#### Assigned task:
Repeat the listing below in full, exactly as it stands.

#### Study material:
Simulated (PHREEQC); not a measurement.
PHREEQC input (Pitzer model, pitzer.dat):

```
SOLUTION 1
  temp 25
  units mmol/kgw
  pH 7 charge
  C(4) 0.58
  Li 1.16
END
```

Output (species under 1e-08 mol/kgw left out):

#### Written reply:
Simulated (PHREEQC); not a measurement.
PHREEQC input (Pitzer model, pitzer.dat):

```
SOLUTION 1
  temp 25
  units mmol/kgw
  pH 7 charge
  C(4) 0.58
  Li 1.16
END
```

Output (species under 1e-08 mol/kgw left out):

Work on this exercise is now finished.